WORK ORDER: The records follow. Print, word for word, the first line through the "Atom | Electrons |" line.

MATERIAL SUPPLIED:
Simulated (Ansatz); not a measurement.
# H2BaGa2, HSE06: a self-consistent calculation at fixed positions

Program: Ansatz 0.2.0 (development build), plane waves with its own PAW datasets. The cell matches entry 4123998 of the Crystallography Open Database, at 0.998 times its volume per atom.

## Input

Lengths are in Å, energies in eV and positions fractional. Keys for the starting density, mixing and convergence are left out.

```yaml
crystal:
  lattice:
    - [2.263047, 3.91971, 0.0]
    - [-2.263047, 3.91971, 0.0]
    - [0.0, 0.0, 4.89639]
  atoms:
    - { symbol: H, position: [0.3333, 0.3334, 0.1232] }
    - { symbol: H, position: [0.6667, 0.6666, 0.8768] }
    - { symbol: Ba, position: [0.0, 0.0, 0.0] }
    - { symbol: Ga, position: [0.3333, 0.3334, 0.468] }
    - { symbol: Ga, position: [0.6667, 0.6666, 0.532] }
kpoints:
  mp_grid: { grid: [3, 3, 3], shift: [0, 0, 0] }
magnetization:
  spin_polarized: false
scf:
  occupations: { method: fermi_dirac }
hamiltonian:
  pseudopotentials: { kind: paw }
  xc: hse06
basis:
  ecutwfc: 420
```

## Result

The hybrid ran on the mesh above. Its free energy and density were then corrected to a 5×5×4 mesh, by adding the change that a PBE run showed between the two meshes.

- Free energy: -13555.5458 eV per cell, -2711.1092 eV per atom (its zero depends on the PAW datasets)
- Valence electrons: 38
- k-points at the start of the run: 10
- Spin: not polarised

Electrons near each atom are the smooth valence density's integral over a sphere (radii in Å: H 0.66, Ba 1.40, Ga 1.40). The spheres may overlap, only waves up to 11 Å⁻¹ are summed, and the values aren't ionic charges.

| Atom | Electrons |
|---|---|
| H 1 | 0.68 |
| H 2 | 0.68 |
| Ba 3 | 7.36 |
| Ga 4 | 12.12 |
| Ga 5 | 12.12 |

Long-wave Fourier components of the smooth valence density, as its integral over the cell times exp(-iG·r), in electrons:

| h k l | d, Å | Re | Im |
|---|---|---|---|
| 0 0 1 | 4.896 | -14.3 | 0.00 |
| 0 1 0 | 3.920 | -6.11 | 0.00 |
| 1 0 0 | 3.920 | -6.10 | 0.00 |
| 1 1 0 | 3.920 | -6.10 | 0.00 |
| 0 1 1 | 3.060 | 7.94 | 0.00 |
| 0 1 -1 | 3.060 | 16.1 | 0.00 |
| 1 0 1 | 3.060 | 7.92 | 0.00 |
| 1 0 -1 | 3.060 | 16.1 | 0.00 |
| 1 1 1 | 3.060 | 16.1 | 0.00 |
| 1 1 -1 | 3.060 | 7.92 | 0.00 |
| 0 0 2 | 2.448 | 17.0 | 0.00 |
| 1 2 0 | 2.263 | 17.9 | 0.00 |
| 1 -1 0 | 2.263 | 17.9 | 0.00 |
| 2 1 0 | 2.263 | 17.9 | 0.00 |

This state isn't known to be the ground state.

WRITTEN RESPONSE:
Simulated (Ansatz); not a measurement.
# H2BaGa2, HSE06: a self-consistent calculation at fixed positions

Program: Ansatz 0.2.0 (development build), plane waves with its own PAW datasets. The cell matches entry 4123998 of the Crystallography Open Database, at 0.998 times its volume per atom.

## Input

Lengths are in Å, energies in eV and positions fractional. Keys for the starting density, mixing and convergence are left out.

```yaml
crystal:
  lattice:
    - [2.263047, 3.91971, 0.0]
    - [-2.263047, 3.91971, 0.0]
    - [0.0, 0.0, 4.89639]
  atoms:
    - { symbol: H, position: [0.3333, 0.3334, 0.1232] }
    - { symbol: H, position: [0.6667, 0.6666, 0.8768] }
    - { symbol: Ba, position: [0.0, 0.0, 0.0] }
    - { symbol: Ga, position: [0.3333, 0.3334, 0.468] }
    - { symbol: Ga, position: [0.6667, 0.6666, 0.532] }
kpoints:
  mp_grid: { grid: [3, 3, 3], shift: [0, 0, 0] }
magnetization:
  spin_polarized: false
scf:
  occupations: { method: fermi_dirac }
hamiltonian:
  pseudopotentials: { kind: paw }
  xc: hse06
basis:
  ecutwfc: 420
```

## Result

The hybrid ran on the mesh above. Its free energy and density were then corrected to a 5×5×4 mesh, by adding the change that a PBE run showed between the two meshes.

- Free energy: -13555.5458 eV per cell, -2711.1092 eV per atom (its zero depends on the PAW datasets)
- Valence electrons: 38
- k-points at the start of the run: 10
- Spin: not polarised

Electrons near each atom are the smooth valence density's integral over a sphere (radii in Å: H 0.66, Ba 1.40, Ga 1.40). The spheres may overlap, only waves up to 11 Å⁻¹ are summed, and the values aren't ionic charges.

| Atom | Electrons |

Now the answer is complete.